# WORK TASK:
Could you repeat the records below exactly as written?

========
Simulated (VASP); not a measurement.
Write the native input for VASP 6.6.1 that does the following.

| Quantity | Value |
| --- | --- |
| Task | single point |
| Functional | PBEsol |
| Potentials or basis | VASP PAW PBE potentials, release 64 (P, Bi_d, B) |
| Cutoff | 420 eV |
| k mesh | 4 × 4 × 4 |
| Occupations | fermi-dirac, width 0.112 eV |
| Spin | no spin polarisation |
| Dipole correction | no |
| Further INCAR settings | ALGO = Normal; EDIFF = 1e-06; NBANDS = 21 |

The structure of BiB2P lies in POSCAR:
========

# RESULT:
Simulated (VASP); not a measurement.
Write the native input for VASP 6.6.1 that does the following.

| Quantity | Value |
| --- | --- |
| Task | single point |
| Functional | PBEsol |
| Potentials or basis | VASP PAW PBE potentials, release 64 (P, Bi_d, B) |
| Cutoff | 420 eV |
| k mesh | 4 × 4 × 4 |
| Occupations | fermi-dirac, width 0.112 eV |
| Spin | no spin polarisation |
| Dipole correction | no |
| Further INCAR settings | ALGO = Normal; EDIFF = 1e-06; NBANDS = 21 |

The structure of BiB2P lies in POSCAR:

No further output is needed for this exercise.